Work request>
In the entries that follow, find the line containing "Q: Do the two"; from there, copy every line exactly through the line containing "Q: What is the change at u = 0.200".

Given entries>
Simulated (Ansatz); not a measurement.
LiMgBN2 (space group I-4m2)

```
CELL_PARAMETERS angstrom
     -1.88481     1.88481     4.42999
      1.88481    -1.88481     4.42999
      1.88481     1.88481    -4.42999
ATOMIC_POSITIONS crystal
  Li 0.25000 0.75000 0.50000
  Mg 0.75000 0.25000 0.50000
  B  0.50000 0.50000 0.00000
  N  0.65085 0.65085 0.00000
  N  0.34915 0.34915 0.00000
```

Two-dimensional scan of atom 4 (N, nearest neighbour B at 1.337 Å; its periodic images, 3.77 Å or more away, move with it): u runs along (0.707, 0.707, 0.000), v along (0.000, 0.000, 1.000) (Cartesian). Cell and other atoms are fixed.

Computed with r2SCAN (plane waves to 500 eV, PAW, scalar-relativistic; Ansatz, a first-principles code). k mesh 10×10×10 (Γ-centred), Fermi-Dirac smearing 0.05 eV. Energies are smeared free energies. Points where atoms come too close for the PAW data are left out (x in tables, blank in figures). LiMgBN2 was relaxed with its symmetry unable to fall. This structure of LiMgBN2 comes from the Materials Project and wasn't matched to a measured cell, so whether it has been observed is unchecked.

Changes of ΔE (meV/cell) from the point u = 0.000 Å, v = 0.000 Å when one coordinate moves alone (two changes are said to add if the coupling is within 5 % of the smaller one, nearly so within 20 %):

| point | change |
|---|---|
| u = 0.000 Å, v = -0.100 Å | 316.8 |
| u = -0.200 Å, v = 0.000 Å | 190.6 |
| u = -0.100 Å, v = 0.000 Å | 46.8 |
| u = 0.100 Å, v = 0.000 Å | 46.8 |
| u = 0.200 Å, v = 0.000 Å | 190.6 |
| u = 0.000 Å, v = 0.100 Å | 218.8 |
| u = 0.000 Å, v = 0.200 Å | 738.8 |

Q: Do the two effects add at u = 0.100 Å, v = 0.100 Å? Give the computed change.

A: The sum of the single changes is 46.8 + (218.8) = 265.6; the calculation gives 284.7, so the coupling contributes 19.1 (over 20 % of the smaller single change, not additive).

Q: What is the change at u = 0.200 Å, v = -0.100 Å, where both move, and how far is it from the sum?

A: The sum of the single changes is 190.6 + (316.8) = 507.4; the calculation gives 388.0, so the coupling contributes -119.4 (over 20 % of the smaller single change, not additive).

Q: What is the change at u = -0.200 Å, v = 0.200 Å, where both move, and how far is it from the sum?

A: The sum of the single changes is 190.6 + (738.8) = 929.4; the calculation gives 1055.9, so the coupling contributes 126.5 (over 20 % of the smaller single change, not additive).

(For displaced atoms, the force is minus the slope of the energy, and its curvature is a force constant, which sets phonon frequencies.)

Task solution>
Q: Do the two effects add at u = 0.100 Å, v = 0.100 Å? Give the computed change.

A: The sum of the single changes is 46.8 + (218.8) = 265.6; the calculation gives 284.7, so the coupling contributes 19.1 (over 20 % of the smaller single change, not additive).

Q: What is the change at u = 0.200 Å, v = -0.100 Å, where both move, and how far is it from the sum?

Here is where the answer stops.